ASSIGNED TASK: A single stretch of the material below is to be transcribed exactly, starting at the line with "## 1. Starting point" and ending after the line with "With cell and".

DATA UNDER STUDY:
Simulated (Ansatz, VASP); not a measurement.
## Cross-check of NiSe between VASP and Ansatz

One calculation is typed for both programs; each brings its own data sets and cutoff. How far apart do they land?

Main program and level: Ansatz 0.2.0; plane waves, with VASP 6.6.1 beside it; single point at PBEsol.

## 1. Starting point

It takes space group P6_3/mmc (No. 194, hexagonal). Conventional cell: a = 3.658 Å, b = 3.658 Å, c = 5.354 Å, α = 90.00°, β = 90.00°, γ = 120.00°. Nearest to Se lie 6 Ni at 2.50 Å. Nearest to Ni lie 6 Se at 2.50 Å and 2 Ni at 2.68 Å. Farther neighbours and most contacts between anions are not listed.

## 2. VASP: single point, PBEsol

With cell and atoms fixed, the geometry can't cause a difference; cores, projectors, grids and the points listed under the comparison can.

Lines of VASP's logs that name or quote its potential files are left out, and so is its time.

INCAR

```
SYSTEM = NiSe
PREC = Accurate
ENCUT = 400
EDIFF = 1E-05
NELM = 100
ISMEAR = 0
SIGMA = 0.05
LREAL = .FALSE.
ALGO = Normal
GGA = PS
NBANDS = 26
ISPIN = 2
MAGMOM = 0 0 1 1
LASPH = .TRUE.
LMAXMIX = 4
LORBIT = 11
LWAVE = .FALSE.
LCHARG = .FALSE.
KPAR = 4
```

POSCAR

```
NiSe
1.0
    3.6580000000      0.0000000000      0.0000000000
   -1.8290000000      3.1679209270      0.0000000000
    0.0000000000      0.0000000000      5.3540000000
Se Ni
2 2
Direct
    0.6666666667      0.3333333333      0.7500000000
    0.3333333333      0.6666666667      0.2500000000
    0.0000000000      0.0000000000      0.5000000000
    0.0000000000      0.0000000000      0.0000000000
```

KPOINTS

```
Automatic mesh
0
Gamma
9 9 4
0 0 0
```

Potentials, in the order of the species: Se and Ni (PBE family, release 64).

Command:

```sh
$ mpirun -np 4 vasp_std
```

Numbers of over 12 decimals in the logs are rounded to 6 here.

WRITTEN SOLUTION:
## 1. Starting point

It takes space group P6_3/mmc (No. 194, hexagonal). Conventional cell: a = 3.658 Å, b = 3.658 Å, c = 5.354 Å, α = 90.00°, β = 90.00°, γ = 120.00°. Nearest to Se lie 6 Ni at 2.50 Å. Nearest to Ni lie 6 Se at 2.50 Å and 2 Ni at 2.68 Å. Farther neighbours and most contacts between anions are not listed.

## 2. VASP: single point, PBEsol

With cell and atoms fixed, the geometry can't cause a difference; cores, projectors, grids and the points listed under the comparison can.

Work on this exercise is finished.